> **ACTION ITEM**: Only certain lines below are wanted: those starting at the line containing "F 6 | 6.80 |" and ending at the line containing "6.42 | -0.26 |", both included, each retyped exactly.

> **PROVIDED DATA**:
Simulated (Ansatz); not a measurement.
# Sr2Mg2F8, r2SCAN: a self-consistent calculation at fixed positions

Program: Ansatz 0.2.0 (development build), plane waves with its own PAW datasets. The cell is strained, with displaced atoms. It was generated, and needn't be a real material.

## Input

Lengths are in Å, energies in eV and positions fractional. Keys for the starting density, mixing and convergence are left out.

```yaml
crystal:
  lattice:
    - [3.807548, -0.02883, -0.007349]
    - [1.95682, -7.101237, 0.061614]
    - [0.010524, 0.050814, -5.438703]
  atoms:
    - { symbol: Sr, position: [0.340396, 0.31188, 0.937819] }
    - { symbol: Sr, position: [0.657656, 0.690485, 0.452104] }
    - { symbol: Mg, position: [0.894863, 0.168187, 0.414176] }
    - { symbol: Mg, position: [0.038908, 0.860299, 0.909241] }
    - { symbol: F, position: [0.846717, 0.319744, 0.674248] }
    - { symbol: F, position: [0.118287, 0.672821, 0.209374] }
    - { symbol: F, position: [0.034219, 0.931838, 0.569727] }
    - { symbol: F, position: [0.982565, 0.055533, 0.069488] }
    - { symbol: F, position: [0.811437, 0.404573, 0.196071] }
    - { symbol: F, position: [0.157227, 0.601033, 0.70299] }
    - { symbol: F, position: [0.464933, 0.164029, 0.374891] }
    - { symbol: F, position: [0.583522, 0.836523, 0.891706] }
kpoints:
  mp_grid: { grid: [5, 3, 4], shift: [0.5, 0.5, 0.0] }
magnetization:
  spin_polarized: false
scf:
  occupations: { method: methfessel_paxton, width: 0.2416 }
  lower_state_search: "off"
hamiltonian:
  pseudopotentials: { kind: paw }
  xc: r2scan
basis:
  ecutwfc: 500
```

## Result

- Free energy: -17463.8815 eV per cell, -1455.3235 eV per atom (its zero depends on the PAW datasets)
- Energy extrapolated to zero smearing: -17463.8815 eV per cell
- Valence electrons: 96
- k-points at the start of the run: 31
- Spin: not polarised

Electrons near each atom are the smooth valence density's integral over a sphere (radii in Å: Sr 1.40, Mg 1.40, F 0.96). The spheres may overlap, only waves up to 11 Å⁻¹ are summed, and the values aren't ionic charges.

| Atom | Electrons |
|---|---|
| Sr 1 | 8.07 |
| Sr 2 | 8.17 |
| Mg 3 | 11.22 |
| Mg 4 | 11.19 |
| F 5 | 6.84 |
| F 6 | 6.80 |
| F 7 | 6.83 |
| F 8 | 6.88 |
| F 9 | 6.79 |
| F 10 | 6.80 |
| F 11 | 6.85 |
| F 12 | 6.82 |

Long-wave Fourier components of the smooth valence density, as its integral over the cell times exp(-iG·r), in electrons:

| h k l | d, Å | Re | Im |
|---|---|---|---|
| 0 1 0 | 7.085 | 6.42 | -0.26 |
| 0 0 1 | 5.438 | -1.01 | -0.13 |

> **RESULT**:
| F 6 | 6.80 |
| F 7 | 6.83 |
| F 8 | 6.88 |
| F 9 | 6.79 |
| F 10 | 6.80 |
| F 11 | 6.85 |
| F 12 | 6.82 |

Long-wave Fourier components of the smooth valence density, as its integral over the cell times exp(-iG·r), in electrons:

| h k l | d, Å | Re | Im |
|---|---|---|---|
| 0 1 0 | 7.085 | 6.42 | -0.26 |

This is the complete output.